▶ [WORK TASK]: Nothing in the records may be left out or altered; reproduce them all exactly.

*** Block opens ***

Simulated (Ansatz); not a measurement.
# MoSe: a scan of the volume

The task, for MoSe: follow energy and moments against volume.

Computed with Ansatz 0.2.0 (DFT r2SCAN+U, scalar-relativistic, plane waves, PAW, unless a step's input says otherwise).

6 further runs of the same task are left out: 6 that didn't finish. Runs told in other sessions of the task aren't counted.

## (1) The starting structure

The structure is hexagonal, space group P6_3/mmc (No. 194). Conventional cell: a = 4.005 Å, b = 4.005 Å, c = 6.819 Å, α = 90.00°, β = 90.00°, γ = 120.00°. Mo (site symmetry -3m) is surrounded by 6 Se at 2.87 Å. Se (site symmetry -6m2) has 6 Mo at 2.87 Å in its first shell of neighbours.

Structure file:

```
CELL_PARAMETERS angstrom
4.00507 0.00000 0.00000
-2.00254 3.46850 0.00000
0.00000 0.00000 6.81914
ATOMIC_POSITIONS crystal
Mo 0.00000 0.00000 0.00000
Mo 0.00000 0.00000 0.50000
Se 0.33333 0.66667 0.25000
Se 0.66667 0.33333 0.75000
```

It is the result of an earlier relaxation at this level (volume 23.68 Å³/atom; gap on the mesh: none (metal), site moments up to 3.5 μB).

*** Block closes ***

▶ [TASK ANSWER]:
Simulated (Ansatz); not a measurement.
# MoSe: a scan of the volume

The task, for MoSe: follow energy and moments against volume.

Computed with Ansatz 0.2.0 (DFT r2SCAN+U, scalar-relativistic, plane waves, PAW, unless a step's input says otherwise).

6 further runs of the same task are left out: 6 that didn't finish. Runs told in other sessions of the task aren't counted.

## (1) The starting structure

The structure is hexagonal, space group P6_3/mmc (No. 194). Conventional cell: a = 4.005 Å, b = 4.005 Å, c = 6.819 Å, α = 90.00°, β = 90.00°, γ = 120.00°. Mo (site symmetry -3m) is surrounded by 6 Se at 2.87 Å. Se (site symmetry -6m2) has 6 Mo at 2.87 Å in its first shell of neighbours.

Structure file:

```
CELL_PARAMETERS angstrom
4.00507 0.00000 0.00000
-2.00254 3.46850 0.00000
0.00000 0.00000 6.81914
ATOMIC_POSITIONS crystal
Mo 0.00000 0.00000 0.00000
Mo 0.00000 0.00000 0.50000
Se 0.33333 0.66667 0.25000
Se 0.66667 0.33333 0.75000
```

It is the result of an earlier relaxation at this level (volume 23.68 Å³/atom; gap on the mesh: none (metal), site moments up to 3.5 μB).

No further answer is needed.